• _Work instruction_
Take the lines below beginning at the line that has "Computed with PBE" and stopping after the line that has "Output of the", and print them exactly as they are, with no other lines.

________________________________________

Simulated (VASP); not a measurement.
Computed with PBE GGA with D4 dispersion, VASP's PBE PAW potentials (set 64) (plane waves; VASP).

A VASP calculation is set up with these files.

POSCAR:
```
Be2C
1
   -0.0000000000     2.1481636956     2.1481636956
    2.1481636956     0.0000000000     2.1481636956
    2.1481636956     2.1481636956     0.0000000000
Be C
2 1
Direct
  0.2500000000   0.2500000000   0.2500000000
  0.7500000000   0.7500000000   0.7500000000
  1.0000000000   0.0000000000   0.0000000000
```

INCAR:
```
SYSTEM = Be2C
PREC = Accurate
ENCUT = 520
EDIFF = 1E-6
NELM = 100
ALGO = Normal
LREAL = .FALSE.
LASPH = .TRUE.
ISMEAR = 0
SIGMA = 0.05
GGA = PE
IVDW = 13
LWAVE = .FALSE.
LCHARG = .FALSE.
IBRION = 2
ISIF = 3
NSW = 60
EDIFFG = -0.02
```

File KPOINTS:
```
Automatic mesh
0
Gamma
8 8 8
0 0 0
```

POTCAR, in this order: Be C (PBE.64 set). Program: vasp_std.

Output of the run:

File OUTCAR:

________________________________________

• _Written solution_
Computed with PBE GGA with D4 dispersion, VASP's PBE PAW potentials (set 64) (plane waves; VASP).

A VASP calculation is set up with these files.

POSCAR:
```
Be2C
1
   -0.0000000000     2.1481636956     2.1481636956
    2.1481636956     0.0000000000     2.1481636956
    2.1481636956     2.1481636956     0.0000000000
Be C
2 1
Direct
  0.2500000000   0.2500000000   0.2500000000
  0.7500000000   0.7500000000   0.7500000000
  1.0000000000   0.0000000000   0.0000000000
```

INCAR:
```
SYSTEM = Be2C
PREC = Accurate
ENCUT = 520
EDIFF = 1E-6
NELM = 100
ALGO = Normal
LREAL = .FALSE.
LASPH = .TRUE.
ISMEAR = 0
SIGMA = 0.05
GGA = PE
IVDW = 13
LWAVE = .FALSE.
LCHARG = .FALSE.
IBRION = 2
ISIF = 3
NSW = 60
EDIFFG = -0.02
```

File KPOINTS:
```
Automatic mesh
0
Gamma
8 8 8
0 0 0
```

POTCAR, in this order: Be C (PBE.64 set). Program: vasp_std.

Output of the run:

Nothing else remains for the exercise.